Exercise>
Once the line containing "Theory: Ansatz, DFT" is found in the entries below, restate it and each following line word for word, stopping after the line containing "Cells at 0.98".

Given records>
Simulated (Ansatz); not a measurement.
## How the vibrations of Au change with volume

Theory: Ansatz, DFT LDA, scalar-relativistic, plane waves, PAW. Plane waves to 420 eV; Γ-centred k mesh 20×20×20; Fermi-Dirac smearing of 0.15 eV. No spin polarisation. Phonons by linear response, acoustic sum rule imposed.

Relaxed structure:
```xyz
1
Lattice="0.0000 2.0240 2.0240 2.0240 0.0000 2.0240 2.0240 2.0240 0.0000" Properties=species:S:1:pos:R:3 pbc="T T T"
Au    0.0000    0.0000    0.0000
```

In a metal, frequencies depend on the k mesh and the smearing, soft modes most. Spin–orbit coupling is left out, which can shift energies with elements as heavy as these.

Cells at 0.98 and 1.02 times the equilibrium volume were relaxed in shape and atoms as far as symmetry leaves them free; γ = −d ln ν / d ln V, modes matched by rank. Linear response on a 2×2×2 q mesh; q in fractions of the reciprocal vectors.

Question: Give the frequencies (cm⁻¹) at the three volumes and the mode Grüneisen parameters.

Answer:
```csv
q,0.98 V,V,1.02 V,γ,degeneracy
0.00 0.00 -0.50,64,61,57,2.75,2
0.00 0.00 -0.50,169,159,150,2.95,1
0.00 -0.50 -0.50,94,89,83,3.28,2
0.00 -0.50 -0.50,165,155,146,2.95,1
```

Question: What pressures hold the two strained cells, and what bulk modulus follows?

Written answer>
Theory: Ansatz, DFT LDA, scalar-relativistic, plane waves, PAW. Plane waves to 420 eV; Γ-centred k mesh 20×20×20; Fermi-Dirac smearing of 0.15 eV. No spin polarisation. Phonons by linear response, acoustic sum rule imposed.

Relaxed structure:
```xyz
1
Lattice="0.0000 2.0240 2.0240 2.0240 0.0000 2.0240 2.0240 2.0240 0.0000" Properties=species:S:1:pos:R:3 pbc="T T T"
Au    0.0000    0.0000    0.0000
```

In a metal, frequencies depend on the k mesh and the smearing, soft modes most. Spin–orbit coupling is left out, which can shift energies with elements as heavy as these.

Cells at 0.98 and 1.02 times the equilibrium volume were relaxed in shape and atoms as far as symmetry leaves them free; γ = −d ln ν / d ln V, modes matched by rank. Linear response on a 2×2×2 q mesh; q in fractions of the reciprocal vectors.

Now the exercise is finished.